------------------------------------------------------------

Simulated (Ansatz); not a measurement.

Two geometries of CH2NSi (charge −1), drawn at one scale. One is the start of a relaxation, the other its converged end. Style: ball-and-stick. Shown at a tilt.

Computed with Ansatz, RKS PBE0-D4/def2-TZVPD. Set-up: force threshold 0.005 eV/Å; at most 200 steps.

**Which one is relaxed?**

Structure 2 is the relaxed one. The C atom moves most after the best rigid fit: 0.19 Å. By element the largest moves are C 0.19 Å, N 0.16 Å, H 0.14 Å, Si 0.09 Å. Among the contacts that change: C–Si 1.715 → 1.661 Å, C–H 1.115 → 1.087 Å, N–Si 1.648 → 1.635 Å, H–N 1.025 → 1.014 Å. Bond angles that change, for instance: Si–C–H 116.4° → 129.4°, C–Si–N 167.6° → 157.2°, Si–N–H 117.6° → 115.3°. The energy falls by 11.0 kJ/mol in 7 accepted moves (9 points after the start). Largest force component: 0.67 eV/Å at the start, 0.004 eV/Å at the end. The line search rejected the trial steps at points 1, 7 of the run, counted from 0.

------------------------------------------------------------

_Activity:_
Retype the records in full. Keep every line identical to the original.

_Task response:_
Simulated (Ansatz); not a measurement.

Two geometries of CH2NSi (charge −1), drawn at one scale. One is the start of a relaxation, the other its converged end. Style: ball-and-stick. Shown at a tilt.

Computed with Ansatz, RKS PBE0-D4/def2-TZVPD. Set-up: force threshold 0.005 eV/Å; at most 200 steps.

**Which one is relaxed?**

Structure 2 is the relaxed one. The C atom moves most after the best rigid fit: 0.19 Å. By element the largest moves are C 0.19 Å, N 0.16 Å, H 0.14 Å, Si 0.09 Å. Among the contacts that change: C–Si 1.715 → 1.661 Å, C–H 1.115 → 1.087 Å, N–Si 1.648 → 1.635 Å, H–N 1.025 → 1.014 Å. Bond angles that change, for instance: Si–C–H 116.4° → 129.4°, C–Si–N 167.6° → 157.2°, Si–N–H 117.6° → 115.3°. The energy falls by 11.0 kJ/mol in 7 accepted moves (9 points after the start). Largest force component: 0.67 eV/Å at the start, 0.004 eV/Å at the end. The line search rejected the trial steps at points 1, 7 of the run, counted from 0.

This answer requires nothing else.